[INFORMATION PROVIDED]:

# # # # # # #

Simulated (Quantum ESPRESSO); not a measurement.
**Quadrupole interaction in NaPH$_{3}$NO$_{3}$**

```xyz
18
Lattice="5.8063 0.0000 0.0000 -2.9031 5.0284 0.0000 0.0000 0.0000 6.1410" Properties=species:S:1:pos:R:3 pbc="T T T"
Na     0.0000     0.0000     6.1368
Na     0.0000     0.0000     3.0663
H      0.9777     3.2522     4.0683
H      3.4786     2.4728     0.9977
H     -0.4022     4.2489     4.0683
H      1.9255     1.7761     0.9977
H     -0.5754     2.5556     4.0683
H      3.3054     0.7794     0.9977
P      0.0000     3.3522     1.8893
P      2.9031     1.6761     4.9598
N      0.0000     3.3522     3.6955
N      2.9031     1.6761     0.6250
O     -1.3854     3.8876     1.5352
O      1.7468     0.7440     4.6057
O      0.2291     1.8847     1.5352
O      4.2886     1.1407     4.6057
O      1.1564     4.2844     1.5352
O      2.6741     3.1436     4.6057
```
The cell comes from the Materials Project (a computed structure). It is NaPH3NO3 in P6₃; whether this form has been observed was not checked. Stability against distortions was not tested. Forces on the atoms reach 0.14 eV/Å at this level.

# # # # # # #

[REQUIREMENT]:
Everything in the listing should be written out exactly.

[ANSWER BOX]:
Simulated (Quantum ESPRESSO); not a measurement.
**Quadrupole interaction in NaPH$_{3}$NO$_{3}$**

```xyz
18
Lattice="5.8063 0.0000 0.0000 -2.9031 5.0284 0.0000 0.0000 0.0000 6.1410" Properties=species:S:1:pos:R:3 pbc="T T T"
Na     0.0000     0.0000     6.1368
Na     0.0000     0.0000     3.0663
H      0.9777     3.2522     4.0683
H      3.4786     2.4728     0.9977
H     -0.4022     4.2489     4.0683
H      1.9255     1.7761     0.9977
H     -0.5754     2.5556     4.0683
H      3.3054     0.7794     0.9977
P      0.0000     3.3522     1.8893
P      2.9031     1.6761     4.9598
N      0.0000     3.3522     3.6955
N      2.9031     1.6761     0.6250
O     -1.3854     3.8876     1.5352
O      1.7468     0.7440     4.6057
O      0.2291     1.8847     1.5352
O      4.2886     1.1407     4.6057
O      1.1564     4.2844     1.5352
O      2.6741     3.1436     4.6057
```
The cell comes from the Materials Project (a computed structure). It is NaPH3NO3 in P6₃; whether this form has been observed was not checked. Stability against distortions was not tested. Forces on the atoms reach 0.14 eV/Å at this level.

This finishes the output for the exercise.